▶ _ASSIGNED TASK_
Return the data below exactly, but only from the line containing "Electrons near each" through the line containing "2.89 | -0.87 |", with both of those lines included.

DATA LISTING Start Marker
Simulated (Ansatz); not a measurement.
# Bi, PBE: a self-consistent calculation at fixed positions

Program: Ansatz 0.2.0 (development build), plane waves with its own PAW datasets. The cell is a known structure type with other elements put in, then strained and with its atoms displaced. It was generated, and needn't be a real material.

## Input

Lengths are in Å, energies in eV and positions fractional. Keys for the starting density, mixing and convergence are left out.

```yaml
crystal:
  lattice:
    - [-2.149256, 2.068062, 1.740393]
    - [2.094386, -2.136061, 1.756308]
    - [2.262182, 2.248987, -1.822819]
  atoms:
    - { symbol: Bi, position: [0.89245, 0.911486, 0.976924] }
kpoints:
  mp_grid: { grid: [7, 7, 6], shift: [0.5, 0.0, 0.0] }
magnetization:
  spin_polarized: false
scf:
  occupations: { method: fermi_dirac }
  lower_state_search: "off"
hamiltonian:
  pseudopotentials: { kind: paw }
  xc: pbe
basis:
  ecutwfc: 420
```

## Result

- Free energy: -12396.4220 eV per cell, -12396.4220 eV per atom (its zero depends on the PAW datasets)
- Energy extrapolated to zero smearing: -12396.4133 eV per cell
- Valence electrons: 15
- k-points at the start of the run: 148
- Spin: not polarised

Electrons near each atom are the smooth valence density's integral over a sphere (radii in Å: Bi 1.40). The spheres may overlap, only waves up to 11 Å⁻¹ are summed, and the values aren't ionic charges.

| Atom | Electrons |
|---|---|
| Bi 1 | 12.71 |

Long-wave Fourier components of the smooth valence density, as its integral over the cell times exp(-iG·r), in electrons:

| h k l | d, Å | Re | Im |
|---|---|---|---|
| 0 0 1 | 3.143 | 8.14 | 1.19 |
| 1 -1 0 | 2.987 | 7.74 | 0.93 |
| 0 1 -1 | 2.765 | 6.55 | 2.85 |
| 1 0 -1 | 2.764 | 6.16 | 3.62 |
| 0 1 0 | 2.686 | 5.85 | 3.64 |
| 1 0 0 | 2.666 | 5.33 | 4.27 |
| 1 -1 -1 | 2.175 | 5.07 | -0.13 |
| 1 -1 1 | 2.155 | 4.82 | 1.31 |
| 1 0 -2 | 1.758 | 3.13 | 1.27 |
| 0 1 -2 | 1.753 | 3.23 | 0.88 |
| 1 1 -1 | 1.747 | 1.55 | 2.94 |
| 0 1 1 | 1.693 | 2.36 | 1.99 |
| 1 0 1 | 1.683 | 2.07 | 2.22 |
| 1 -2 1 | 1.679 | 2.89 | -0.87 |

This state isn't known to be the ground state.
DATA LISTING End Marker

▶ _EXERCISE SOLUTION_
Electrons near each atom are the smooth valence density's integral over a sphere (radii in Å: Bi 1.40). The spheres may overlap, only waves up to 11 Å⁻¹ are summed, and the values aren't ionic charges.

| Atom | Electrons |
|---|---|
| Bi 1 | 12.71 |

Long-wave Fourier components of the smooth valence density, as its integral over the cell times exp(-iG·r), in electrons:

| h k l | d, Å | Re | Im |
|---|---|---|---|
| 0 0 1 | 3.143 | 8.14 | 1.19 |
| 1 -1 0 | 2.987 | 7.74 | 0.93 |
| 0 1 -1 | 2.765 | 6.55 | 2.85 |
| 1 0 -1 | 2.764 | 6.16 | 3.62 |
| 0 1 0 | 2.686 | 5.85 | 3.64 |
| 1 0 0 | 2.666 | 5.33 | 4.27 |
| 1 -1 -1 | 2.175 | 5.07 | -0.13 |
| 1 -1 1 | 2.155 | 4.82 | 1.31 |
| 1 0 -2 | 1.758 | 3.13 | 1.27 |
| 0 1 -2 | 1.753 | 3.23 | 0.88 |
| 1 1 -1 | 1.747 | 1.55 | 2.94 |
| 0 1 1 | 1.693 | 2.36 | 1.99 |
| 1 0 1 | 1.683 | 2.07 | 2.22 |
| 1 -2 1 | 1.679 | 2.89 | -0.87 |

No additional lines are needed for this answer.